## Dataset records
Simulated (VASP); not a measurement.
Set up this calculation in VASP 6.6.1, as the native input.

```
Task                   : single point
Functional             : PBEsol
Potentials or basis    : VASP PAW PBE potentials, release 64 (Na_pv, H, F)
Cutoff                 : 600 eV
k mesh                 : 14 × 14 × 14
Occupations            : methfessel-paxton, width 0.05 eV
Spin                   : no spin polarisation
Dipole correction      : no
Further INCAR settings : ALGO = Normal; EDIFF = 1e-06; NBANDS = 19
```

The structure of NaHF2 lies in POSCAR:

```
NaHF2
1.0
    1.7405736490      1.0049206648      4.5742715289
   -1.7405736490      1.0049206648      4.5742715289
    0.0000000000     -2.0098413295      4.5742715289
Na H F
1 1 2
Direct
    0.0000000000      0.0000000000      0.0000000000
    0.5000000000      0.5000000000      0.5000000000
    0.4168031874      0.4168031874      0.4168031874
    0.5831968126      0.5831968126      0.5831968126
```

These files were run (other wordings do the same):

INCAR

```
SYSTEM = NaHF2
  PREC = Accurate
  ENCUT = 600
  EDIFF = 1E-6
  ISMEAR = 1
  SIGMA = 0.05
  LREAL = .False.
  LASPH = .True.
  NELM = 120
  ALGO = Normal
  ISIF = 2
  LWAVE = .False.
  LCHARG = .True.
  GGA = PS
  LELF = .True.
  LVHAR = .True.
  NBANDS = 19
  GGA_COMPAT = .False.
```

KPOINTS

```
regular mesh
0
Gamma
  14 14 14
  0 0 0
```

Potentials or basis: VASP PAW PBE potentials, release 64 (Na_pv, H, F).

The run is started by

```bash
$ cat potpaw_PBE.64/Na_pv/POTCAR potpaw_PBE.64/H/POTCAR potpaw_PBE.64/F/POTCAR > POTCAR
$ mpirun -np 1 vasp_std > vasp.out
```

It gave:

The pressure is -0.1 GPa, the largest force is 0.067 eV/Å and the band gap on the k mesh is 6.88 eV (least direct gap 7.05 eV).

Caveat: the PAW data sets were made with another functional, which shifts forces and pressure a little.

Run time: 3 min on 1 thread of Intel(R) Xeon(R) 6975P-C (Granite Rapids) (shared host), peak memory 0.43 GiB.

## Activity
The output should be exactly the lines above from the line containing "These files were" to the line containing "Caveat: the PAW", inclusive, with no other lines.

## Exercise solution
These files were run (other wordings do the same):

INCAR

```
SYSTEM = NaHF2
  PREC = Accurate
  ENCUT = 600
  EDIFF = 1E-6
  ISMEAR = 1
  SIGMA = 0.05
  LREAL = .False.
  LASPH = .True.
  NELM = 120
  ALGO = Normal
  ISIF = 2
  LWAVE = .False.
  LCHARG = .True.
  GGA = PS
  LELF = .True.
  LVHAR = .True.
  NBANDS = 19
  GGA_COMPAT = .False.
```

KPOINTS

```
regular mesh
0
Gamma
  14 14 14
  0 0 0
```

Potentials or basis: VASP PAW PBE potentials, release 64 (Na_pv, H, F).

The run is started by

```bash
$ cat potpaw_PBE.64/Na_pv/POTCAR potpaw_PBE.64/H/POTCAR potpaw_PBE.64/F/POTCAR > POTCAR
$ mpirun -np 1 vasp_std > vasp.out
```

It gave:

The pressure is -0.1 GPa, the largest force is 0.067 eV/Å and the band gap on the k mesh is 6.88 eV (least direct gap 7.05 eV).

Caveat: the PAW data sets were made with another functional, which shifts forces and pressure a little.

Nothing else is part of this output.